Your answer should be the lines below from the one holding "Computed with Ansatz" through the one holding "from the stresses?", copied exactly and with nothing else.

+ + +

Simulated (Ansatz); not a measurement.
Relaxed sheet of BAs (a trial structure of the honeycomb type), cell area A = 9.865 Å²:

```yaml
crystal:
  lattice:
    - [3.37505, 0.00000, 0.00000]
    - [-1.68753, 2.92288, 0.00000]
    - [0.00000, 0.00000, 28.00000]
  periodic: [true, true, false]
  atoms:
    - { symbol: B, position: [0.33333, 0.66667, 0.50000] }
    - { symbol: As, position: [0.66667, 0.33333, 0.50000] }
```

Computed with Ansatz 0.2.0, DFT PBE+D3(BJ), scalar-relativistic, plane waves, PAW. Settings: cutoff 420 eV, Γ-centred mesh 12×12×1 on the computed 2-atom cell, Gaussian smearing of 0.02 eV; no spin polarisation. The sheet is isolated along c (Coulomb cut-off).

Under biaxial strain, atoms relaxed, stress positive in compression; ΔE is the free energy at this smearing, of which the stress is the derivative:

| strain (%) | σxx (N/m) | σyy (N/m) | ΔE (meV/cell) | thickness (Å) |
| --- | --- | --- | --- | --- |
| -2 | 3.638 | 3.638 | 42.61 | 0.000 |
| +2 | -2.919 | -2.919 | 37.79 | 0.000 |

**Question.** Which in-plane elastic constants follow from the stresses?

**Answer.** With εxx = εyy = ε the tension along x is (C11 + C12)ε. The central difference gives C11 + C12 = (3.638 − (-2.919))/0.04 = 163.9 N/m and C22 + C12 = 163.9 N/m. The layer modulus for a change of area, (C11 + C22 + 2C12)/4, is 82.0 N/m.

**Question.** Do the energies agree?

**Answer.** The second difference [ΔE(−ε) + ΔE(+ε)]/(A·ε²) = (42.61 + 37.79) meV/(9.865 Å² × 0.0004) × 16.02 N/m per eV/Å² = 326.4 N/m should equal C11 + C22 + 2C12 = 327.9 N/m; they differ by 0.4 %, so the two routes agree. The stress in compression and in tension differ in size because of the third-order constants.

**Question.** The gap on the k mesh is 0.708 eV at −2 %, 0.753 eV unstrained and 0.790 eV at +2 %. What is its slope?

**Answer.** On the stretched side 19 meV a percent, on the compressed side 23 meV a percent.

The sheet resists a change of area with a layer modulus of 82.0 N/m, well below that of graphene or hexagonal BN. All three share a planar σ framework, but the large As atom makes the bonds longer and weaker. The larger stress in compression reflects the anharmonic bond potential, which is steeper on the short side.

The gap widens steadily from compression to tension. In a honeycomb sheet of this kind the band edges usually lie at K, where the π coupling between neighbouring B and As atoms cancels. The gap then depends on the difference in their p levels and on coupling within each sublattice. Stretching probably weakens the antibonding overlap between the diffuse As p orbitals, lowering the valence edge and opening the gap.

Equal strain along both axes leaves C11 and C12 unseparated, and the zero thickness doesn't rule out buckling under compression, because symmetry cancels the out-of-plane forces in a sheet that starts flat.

+ + +

[WRITTEN ANSWER]
Computed with Ansatz 0.2.0, DFT PBE+D3(BJ), scalar-relativistic, plane waves, PAW. Settings: cutoff 420 eV, Γ-centred mesh 12×12×1 on the computed 2-atom cell, Gaussian smearing of 0.02 eV; no spin polarisation. The sheet is isolated along c (Coulomb cut-off).

Under biaxial strain, atoms relaxed, stress positive in compression; ΔE is the free energy at this smearing, of which the stress is the derivative:

| strain (%) | σxx (N/m) | σyy (N/m) | ΔE (meV/cell) | thickness (Å) |
| --- | --- | --- | --- | --- |
| -2 | 3.638 | 3.638 | 42.61 | 0.000 |
| +2 | -2.919 | -2.919 | 37.79 | 0.000 |

**Question.** Which in-plane elastic constants follow from the stresses?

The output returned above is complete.